:: DATA SECTION ::

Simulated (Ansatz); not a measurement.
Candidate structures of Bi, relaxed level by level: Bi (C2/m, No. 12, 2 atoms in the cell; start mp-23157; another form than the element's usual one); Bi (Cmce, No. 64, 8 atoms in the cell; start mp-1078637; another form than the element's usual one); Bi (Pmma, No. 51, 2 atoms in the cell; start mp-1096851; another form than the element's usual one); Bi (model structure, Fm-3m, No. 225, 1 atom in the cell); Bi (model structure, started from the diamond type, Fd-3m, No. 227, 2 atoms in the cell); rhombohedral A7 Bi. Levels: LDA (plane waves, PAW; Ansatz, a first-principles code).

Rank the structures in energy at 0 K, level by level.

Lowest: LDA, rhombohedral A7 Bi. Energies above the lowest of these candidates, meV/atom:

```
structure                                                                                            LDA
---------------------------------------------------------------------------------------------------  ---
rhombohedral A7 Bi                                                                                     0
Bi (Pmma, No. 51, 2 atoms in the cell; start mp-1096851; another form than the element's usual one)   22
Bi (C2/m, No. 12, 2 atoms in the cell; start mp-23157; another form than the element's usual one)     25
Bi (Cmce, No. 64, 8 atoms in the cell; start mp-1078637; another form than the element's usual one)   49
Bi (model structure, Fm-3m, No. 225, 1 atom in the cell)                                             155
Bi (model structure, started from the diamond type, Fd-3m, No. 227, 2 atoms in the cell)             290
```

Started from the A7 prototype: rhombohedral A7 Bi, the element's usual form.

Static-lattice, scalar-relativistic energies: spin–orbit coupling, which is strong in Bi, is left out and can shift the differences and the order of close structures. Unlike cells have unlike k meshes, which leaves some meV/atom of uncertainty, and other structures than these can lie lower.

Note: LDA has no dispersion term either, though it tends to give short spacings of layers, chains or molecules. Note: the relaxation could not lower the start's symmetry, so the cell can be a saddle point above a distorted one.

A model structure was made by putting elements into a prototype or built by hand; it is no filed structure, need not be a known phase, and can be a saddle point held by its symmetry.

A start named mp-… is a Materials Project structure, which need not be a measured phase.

:::

(EXERCISE)
In the data above, find the line that contains "Rank the structures" and the line that contains "A model structure". Repeat exactly those lines and every line between them, and only those.

(YOUR SOLUTION)
Rank the structures in energy at 0 K, level by level.

Lowest: LDA, rhombohedral A7 Bi. Energies above the lowest of these candidates, meV/atom:

```
structure                                                                                            LDA
---------------------------------------------------------------------------------------------------  ---
rhombohedral A7 Bi                                                                                     0
Bi (Pmma, No. 51, 2 atoms in the cell; start mp-1096851; another form than the element's usual one)   22
Bi (C2/m, No. 12, 2 atoms in the cell; start mp-23157; another form than the element's usual one)     25
Bi (Cmce, No. 64, 8 atoms in the cell; start mp-1078637; another form than the element's usual one)   49
Bi (model structure, Fm-3m, No. 225, 1 atom in the cell)                                             155
Bi (model structure, started from the diamond type, Fd-3m, No. 227, 2 atoms in the cell)             290
```

Started from the A7 prototype: rhombohedral A7 Bi, the element's usual form.

Static-lattice, scalar-relativistic energies: spin–orbit coupling, which is strong in Bi, is left out and can shift the differences and the order of close structures. Unlike cells have unlike k meshes, which leaves some meV/atom of uncertainty, and other structures than these can lie lower.

Note: LDA has no dispersion term either, though it tends to give short spacings of layers, chains or molecules. Note: the relaxation could not lower the start's symmetry, so the cell can be a saddle point above a distorted one.

A model structure was made by putting elements into a prototype or built by hand; it is no filed structure, need not be a known phase, and can be a saddle point held by its symmetry.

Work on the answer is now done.